Brief — Print out the entire listing verbatim.

Dataset —
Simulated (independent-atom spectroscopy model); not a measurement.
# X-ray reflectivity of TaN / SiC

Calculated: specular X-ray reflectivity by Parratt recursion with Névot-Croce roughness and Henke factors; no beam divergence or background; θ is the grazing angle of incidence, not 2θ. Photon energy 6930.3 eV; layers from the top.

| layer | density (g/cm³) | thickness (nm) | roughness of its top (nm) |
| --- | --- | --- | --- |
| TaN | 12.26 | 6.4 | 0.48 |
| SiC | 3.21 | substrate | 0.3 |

Answer space —
Simulated (independent-atom spectroscopy model); not a measurement.
# X-ray reflectivity of TaN / SiC

Calculated: specular X-ray reflectivity by Parratt recursion with Névot-Croce roughness and Henke factors; no beam divergence or background; θ is the grazing angle of incidence, not 2θ. Photon energy 6930.3 eV; layers from the top.

| layer | density (g/cm³) | thickness (nm) | roughness of its top (nm) |
| --- | --- | --- | --- |
| TaN | 12.26 | 6.4 | 0.48 |
| SiC | 3.21 | substrate | 0.3 |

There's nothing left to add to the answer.